Work instruction =>
Write down, unchanged, the entries from the first line through the line holding "355.6, 363.1 K.". Include no other line.

Data section =>
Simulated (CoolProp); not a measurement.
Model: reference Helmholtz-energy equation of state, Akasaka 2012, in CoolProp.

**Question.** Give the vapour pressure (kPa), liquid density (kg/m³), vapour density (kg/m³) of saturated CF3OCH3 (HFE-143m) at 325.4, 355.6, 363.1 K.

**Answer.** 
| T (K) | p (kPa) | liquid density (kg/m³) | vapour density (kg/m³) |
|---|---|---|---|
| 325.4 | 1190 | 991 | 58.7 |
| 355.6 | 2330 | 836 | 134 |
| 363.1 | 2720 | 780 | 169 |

Written answer =>
Simulated (CoolProp); not a measurement.
Model: reference Helmholtz-energy equation of state, Akasaka 2012, in CoolProp.

**Question.** Give the vapour pressure (kPa), liquid density (kg/m³), vapour density (kg/m³) of saturated CF3OCH3 (HFE-143m) at 325.4, 355.6, 363.1 K.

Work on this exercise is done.